Given entries: Begin

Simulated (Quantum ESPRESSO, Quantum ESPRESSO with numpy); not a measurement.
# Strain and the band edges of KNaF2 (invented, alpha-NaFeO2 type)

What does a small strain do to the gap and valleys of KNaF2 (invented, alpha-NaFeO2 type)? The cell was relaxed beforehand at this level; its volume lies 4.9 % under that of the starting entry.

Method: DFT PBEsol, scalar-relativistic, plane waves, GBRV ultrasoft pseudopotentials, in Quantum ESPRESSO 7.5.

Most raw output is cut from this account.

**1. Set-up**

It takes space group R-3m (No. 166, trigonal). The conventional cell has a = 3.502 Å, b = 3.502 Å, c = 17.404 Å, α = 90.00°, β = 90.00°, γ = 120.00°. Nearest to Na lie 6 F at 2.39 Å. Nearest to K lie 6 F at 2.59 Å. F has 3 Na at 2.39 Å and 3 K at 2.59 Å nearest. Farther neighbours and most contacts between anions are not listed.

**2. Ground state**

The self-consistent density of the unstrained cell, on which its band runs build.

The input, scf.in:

Given entries: End

__Assignment__. Begin with the line above that has "# Strain and" and continue through the line that has "The self-consistent density", setting each one down exactly. Stop there.

__Answer space__.
# Strain and the band edges of KNaF2 (invented, alpha-NaFeO2 type)

What does a small strain do to the gap and valleys of KNaF2 (invented, alpha-NaFeO2 type)? The cell was relaxed beforehand at this level; its volume lies 4.9 % under that of the starting entry.

Method: DFT PBEsol, scalar-relativistic, plane waves, GBRV ultrasoft pseudopotentials, in Quantum ESPRESSO 7.5.

Most raw output is cut from this account.

**1. Set-up**

It takes space group R-3m (No. 166, trigonal). The conventional cell has a = 3.502 Å, b = 3.502 Å, c = 17.404 Å, α = 90.00°, β = 90.00°, γ = 120.00°. Nearest to Na lie 6 F at 2.39 Å. Nearest to K lie 6 F at 2.59 Å. F has 3 Na at 2.39 Å and 3 K at 2.59 Å nearest. Farther neighbours and most contacts between anions are not listed.

**2. Ground state**

The self-consistent density of the unstrained cell, on which its band runs build.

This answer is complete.